*WORK ITEM*: The lines wanted run from the first one below through the one with "System: CH7BOSi.". Return them exactly.

** INFORMATION GIVEN follows **
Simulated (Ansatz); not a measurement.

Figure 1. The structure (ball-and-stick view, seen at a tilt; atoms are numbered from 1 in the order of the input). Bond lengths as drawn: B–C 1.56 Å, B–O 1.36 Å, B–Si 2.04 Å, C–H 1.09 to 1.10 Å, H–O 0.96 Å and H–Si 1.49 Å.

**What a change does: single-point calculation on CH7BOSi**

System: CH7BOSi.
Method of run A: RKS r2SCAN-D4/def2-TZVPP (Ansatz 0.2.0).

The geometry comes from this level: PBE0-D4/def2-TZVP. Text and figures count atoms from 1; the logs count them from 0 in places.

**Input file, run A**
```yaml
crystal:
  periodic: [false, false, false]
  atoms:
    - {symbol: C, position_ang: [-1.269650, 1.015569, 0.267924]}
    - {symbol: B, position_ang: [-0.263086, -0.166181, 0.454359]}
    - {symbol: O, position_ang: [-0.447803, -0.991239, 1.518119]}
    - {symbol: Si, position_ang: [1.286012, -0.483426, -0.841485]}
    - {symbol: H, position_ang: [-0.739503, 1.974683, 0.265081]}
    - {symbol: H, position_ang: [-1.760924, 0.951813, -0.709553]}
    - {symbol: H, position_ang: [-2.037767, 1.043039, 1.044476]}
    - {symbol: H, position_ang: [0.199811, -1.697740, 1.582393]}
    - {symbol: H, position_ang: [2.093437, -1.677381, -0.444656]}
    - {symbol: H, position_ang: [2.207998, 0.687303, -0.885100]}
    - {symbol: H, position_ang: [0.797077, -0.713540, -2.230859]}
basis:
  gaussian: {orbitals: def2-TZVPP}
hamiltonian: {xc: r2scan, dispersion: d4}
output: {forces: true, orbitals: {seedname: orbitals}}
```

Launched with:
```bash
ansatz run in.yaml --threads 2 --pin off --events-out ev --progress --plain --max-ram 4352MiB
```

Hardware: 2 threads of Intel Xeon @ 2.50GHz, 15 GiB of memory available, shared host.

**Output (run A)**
** End of INFORMATION GIVEN **

*TASK OUTPUT*:
Simulated (Ansatz); not a measurement.

Figure 1. The structure (ball-and-stick view, seen at a tilt; atoms are numbered from 1 in the order of the input). Bond lengths as drawn: B–C 1.56 Å, B–O 1.36 Å, B–Si 2.04 Å, C–H 1.09 to 1.10 Å, H–O 0.96 Å and H–Si 1.49 Å.

**What a change does: single-point calculation on CH7BOSi**

System: CH7BOSi.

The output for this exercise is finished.